- [Action item] Copy exactly, please, the lines of the data from its start through the line containing "YRh is run at".

□ □ □

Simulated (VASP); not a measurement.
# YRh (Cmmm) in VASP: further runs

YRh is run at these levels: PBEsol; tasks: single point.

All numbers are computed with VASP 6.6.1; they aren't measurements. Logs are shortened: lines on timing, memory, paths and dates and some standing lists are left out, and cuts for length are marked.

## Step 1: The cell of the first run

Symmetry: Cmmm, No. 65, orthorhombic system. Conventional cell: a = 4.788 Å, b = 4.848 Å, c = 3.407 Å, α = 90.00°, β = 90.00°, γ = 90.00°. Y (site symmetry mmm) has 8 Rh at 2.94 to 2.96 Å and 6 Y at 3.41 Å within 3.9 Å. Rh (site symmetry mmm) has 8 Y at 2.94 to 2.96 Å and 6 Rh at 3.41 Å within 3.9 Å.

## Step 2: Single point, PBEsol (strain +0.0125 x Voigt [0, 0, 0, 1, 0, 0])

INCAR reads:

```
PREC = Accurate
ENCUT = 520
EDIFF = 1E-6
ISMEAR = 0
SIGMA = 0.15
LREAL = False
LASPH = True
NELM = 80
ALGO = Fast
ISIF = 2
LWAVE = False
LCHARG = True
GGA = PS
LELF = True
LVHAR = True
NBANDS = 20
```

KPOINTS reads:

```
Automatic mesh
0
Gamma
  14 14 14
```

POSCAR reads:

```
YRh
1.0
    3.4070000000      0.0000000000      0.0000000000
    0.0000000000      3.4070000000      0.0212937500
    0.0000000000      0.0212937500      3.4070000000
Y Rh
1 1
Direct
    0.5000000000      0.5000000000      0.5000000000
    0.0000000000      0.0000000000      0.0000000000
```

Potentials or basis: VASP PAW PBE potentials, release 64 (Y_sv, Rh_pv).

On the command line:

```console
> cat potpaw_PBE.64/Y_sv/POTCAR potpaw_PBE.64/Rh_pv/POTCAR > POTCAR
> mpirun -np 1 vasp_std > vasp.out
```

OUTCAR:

□ □ □

- [Your solution]
Simulated (VASP); not a measurement.
# YRh (Cmmm) in VASP: further runs

YRh is run at these levels: PBEsol; tasks: single point.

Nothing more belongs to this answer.